The task here is to set down every line of the listing exactly.

*** Opening Data supplied ***

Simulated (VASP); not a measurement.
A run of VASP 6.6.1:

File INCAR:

*** Closing Data supplied ***

- Exercise result -
Simulated (VASP); not a measurement.
A run of VASP 6.6.1:

File INCAR:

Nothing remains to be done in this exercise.